:: Assigned task ::
Beginning with the first line of the data below, extract each line up to and including the one containing "Program: Ansatz 0.2.0". Copy them exactly and add nothing.

:: Given information ::
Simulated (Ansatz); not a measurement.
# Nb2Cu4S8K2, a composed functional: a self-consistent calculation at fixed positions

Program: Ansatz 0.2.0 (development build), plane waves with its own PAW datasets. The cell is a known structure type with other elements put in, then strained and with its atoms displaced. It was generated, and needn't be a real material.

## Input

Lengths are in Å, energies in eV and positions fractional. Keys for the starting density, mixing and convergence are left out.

:: Worked solution ::
Simulated (Ansatz); not a measurement.
# Nb2Cu4S8K2, a composed functional: a self-consistent calculation at fixed positions

Program: Ansatz 0.2.0 (development build), plane waves with its own PAW datasets. The cell is a known structure type with other elements put in, then strained and with its atoms displaced. It was generated, and needn't be a real material.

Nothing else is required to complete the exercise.